*Stored data*
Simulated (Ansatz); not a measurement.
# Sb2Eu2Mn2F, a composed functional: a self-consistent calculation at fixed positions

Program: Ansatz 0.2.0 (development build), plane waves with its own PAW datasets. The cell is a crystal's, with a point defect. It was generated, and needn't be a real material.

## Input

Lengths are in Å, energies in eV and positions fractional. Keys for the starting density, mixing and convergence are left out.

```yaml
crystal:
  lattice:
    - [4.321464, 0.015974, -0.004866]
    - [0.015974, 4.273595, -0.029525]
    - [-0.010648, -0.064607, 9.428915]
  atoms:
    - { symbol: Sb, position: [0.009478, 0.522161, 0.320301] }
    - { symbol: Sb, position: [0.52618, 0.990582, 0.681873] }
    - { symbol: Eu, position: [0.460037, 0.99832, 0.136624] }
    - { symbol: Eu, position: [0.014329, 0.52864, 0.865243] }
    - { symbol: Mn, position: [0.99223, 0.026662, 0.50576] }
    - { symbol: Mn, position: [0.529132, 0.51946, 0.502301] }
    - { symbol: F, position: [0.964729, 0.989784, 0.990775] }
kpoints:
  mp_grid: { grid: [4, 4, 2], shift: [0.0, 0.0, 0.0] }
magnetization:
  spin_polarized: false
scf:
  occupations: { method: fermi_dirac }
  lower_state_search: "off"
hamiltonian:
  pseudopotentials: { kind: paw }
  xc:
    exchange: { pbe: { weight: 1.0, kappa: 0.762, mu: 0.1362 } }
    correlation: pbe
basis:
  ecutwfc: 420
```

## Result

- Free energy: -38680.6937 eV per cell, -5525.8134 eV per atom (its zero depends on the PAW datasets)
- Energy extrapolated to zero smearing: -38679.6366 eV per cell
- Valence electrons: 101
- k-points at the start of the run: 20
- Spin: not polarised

*Task item*
Reproduce every line of the entries above, unchanged, from the very first one down to and including the line containing "- Valence electrons: 101".

*Task answer*
Simulated (Ansatz); not a measurement.
# Sb2Eu2Mn2F, a composed functional: a self-consistent calculation at fixed positions

Program: Ansatz 0.2.0 (development build), plane waves with its own PAW datasets. The cell is a crystal's, with a point defect. It was generated, and needn't be a real material.

## Input

Lengths are in Å, energies in eV and positions fractional. Keys for the starting density, mixing and convergence are left out.

```yaml
crystal:
  lattice:
    - [4.321464, 0.015974, -0.004866]
    - [0.015974, 4.273595, -0.029525]
    - [-0.010648, -0.064607, 9.428915]
  atoms:
    - { symbol: Sb, position: [0.009478, 0.522161, 0.320301] }
    - { symbol: Sb, position: [0.52618, 0.990582, 0.681873] }
    - { symbol: Eu, position: [0.460037, 0.99832, 0.136624] }
    - { symbol: Eu, position: [0.014329, 0.52864, 0.865243] }
    - { symbol: Mn, position: [0.99223, 0.026662, 0.50576] }
    - { symbol: Mn, position: [0.529132, 0.51946, 0.502301] }
    - { symbol: F, position: [0.964729, 0.989784, 0.990775] }
kpoints:
  mp_grid: { grid: [4, 4, 2], shift: [0.0, 0.0, 0.0] }
magnetization:
  spin_polarized: false
scf:
  occupations: { method: fermi_dirac }
  lower_state_search: "off"
hamiltonian:
  pseudopotentials: { kind: paw }
  xc:
    exchange: { pbe: { weight: 1.0, kappa: 0.762, mu: 0.1362 } }
    correlation: pbe
basis:
  ecutwfc: 420
```

## Result

- Free energy: -38680.6937 eV per cell, -5525.8134 eV per atom (its zero depends on the PAW datasets)
- Energy extrapolated to zero smearing: -38679.6366 eV per cell
- Valence electrons: 101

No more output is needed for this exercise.